Activity: Begin with the first line of the entries below. Copy each line exactly, stopping after the one that contains "## 1. Set-up".

Data to examine:
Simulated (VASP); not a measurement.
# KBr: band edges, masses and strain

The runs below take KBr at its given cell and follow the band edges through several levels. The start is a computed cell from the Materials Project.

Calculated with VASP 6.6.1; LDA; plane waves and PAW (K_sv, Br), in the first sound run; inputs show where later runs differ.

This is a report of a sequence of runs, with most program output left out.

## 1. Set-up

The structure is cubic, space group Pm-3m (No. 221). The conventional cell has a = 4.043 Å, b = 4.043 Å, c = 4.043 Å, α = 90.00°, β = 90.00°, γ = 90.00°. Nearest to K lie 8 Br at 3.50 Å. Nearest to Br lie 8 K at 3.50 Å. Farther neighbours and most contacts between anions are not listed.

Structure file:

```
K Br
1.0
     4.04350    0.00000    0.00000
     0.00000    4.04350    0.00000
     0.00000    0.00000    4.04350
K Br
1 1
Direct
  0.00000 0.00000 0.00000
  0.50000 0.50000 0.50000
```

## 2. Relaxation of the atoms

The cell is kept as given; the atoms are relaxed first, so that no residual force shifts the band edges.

Task solution:
Simulated (VASP); not a measurement.
# KBr: band edges, masses and strain

The runs below take KBr at its given cell and follow the band edges through several levels. The start is a computed cell from the Materials Project.

Calculated with VASP 6.6.1; LDA; plane waves and PAW (K_sv, Br), in the first sound run; inputs show where later runs differ.

This is a report of a sequence of runs, with most program output left out.

## 1. Set-up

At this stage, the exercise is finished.